Listed entries START

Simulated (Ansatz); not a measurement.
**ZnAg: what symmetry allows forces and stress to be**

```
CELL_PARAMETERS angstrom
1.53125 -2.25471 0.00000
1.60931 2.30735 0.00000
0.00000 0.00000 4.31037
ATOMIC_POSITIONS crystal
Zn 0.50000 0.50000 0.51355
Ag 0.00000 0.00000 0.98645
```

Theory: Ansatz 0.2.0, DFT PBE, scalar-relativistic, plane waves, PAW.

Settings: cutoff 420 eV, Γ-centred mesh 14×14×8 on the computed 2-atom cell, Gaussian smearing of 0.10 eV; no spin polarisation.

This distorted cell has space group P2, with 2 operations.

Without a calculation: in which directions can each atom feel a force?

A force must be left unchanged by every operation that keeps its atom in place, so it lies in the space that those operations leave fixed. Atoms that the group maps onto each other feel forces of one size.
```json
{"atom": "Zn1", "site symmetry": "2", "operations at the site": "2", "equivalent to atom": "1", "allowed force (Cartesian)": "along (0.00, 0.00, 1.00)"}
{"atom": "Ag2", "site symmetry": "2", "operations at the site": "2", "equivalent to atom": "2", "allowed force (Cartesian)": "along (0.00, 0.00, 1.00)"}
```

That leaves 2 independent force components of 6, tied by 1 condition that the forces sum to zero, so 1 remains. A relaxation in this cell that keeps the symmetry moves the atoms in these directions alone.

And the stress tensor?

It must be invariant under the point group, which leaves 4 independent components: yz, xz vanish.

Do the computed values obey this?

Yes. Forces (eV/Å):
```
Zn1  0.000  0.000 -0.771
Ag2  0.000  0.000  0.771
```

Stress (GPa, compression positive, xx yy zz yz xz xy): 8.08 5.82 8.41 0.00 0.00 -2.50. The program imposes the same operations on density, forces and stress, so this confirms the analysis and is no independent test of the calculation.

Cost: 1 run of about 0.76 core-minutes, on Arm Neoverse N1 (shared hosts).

Listed entries END

_Required action_
Nothing but the lines from the start of the data above through the line with "Stress (GPa, compression" should appear in your answer, copied exactly.

_Expected answer_
Simulated (Ansatz); not a measurement.
**ZnAg: what symmetry allows forces and stress to be**

```
CELL_PARAMETERS angstrom
1.53125 -2.25471 0.00000
1.60931 2.30735 0.00000
0.00000 0.00000 4.31037
ATOMIC_POSITIONS crystal
Zn 0.50000 0.50000 0.51355
Ag 0.00000 0.00000 0.98645
```

Theory: Ansatz 0.2.0, DFT PBE, scalar-relativistic, plane waves, PAW.

Settings: cutoff 420 eV, Γ-centred mesh 14×14×8 on the computed 2-atom cell, Gaussian smearing of 0.10 eV; no spin polarisation.

This distorted cell has space group P2, with 2 operations.

Without a calculation: in which directions can each atom feel a force?

A force must be left unchanged by every operation that keeps its atom in place, so it lies in the space that those operations leave fixed. Atoms that the group maps onto each other feel forces of one size.
```json
{"atom": "Zn1", "site symmetry": "2", "operations at the site": "2", "equivalent to atom": "1", "allowed force (Cartesian)": "along (0.00, 0.00, 1.00)"}
{"atom": "Ag2", "site symmetry": "2", "operations at the site": "2", "equivalent to atom": "2", "allowed force (Cartesian)": "along (0.00, 0.00, 1.00)"}
```

That leaves 2 independent force components of 6, tied by 1 condition that the forces sum to zero, so 1 remains. A relaxation in this cell that keeps the symmetry moves the atoms in these directions alone.

And the stress tensor?

It must be invariant under the point group, which leaves 4 independent components: yz, xz vanish.

Do the computed values obey this?

Yes. Forces (eV/Å):
```
Zn1  0.000  0.000 -0.771
Ag2  0.000  0.000  0.771
```

Stress (GPa, compression positive, xx yy zz yz xz xy): 8.08 5.82 8.41 0.00 0.00 -2.50. The program imposes the same operations on density, forces and stress, so this confirms the analysis and is no independent test of the calculation.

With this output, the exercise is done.